= Beginning of Section =

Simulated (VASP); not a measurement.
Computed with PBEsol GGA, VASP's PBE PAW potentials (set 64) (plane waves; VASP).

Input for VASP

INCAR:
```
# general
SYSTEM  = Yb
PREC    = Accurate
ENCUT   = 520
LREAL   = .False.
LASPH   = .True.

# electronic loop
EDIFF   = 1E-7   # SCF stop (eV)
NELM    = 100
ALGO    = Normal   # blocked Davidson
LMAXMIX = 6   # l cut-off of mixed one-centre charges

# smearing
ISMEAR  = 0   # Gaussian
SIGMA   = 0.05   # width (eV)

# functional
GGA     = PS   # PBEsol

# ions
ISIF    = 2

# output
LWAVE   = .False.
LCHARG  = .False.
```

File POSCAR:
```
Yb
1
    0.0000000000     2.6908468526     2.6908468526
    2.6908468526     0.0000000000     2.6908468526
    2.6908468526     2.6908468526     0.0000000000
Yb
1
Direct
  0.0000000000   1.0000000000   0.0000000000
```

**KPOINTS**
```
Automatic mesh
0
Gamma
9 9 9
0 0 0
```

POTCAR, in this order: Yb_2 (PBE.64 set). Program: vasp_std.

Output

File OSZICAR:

= End of Section =

■ **Assignment**:
The required output is the full set of entries, reproduced verbatim.

■ **Answer area**:
Simulated (VASP); not a measurement.
Computed with PBEsol GGA, VASP's PBE PAW potentials (set 64) (plane waves; VASP).

Input for VASP

INCAR:
```
# general
SYSTEM  = Yb
PREC    = Accurate
ENCUT   = 520
LREAL   = .False.
LASPH   = .True.

# electronic loop
EDIFF   = 1E-7   # SCF stop (eV)
NELM    = 100
ALGO    = Normal   # blocked Davidson
LMAXMIX = 6   # l cut-off of mixed one-centre charges

# smearing
ISMEAR  = 0   # Gaussian
SIGMA   = 0.05   # width (eV)

# functional
GGA     = PS   # PBEsol

# ions
ISIF    = 2

# output
LWAVE   = .False.
LCHARG  = .False.
```

File POSCAR:
```
Yb
1
    0.0000000000     2.6908468526     2.6908468526
    2.6908468526     0.0000000000     2.6908468526
    2.6908468526     2.6908468526     0.0000000000
Yb
1
Direct
  0.0000000000   1.0000000000   0.0000000000
```

**KPOINTS**
```
Automatic mesh
0
Gamma
9 9 9
0 0 0
```

POTCAR, in this order: Yb_2 (PBE.64 set). Program: vasp_std.

Output

File OSZICAR:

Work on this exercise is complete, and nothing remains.